> [WORK REQUEST] Below are the entries to retype; reproduce each one exactly.

> [MATERIAL PROVIDED]
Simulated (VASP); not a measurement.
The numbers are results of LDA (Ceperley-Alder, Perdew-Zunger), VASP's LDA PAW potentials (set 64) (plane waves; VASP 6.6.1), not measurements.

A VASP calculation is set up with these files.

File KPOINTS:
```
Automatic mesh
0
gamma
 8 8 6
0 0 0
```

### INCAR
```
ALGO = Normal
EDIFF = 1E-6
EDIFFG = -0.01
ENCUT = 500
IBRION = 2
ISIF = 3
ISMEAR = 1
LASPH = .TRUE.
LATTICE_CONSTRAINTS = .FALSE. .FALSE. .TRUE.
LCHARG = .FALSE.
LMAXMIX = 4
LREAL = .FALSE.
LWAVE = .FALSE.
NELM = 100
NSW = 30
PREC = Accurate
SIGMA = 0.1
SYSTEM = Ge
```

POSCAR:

> [YOUR RESPONSE]
Simulated (VASP); not a measurement.
The numbers are results of LDA (Ceperley-Alder, Perdew-Zunger), VASP's LDA PAW potentials (set 64) (plane waves; VASP 6.6.1), not measurements.

A VASP calculation is set up with these files.

File KPOINTS:
```
Automatic mesh
0
gamma
 8 8 6
0 0 0
```

### INCAR
```
ALGO = Normal
EDIFF = 1E-6
EDIFFG = -0.01
ENCUT = 500
IBRION = 2
ISIF = 3
ISMEAR = 1
LASPH = .TRUE.
LATTICE_CONSTRAINTS = .FALSE. .FALSE. .TRUE.
LCHARG = .FALSE.
LMAXMIX = 4
LREAL = .FALSE.
LWAVE = .FALSE.
NELM = 100
NSW = 30
PREC = Accurate
SIGMA = 0.1
SYSTEM = Ge
```

POSCAR:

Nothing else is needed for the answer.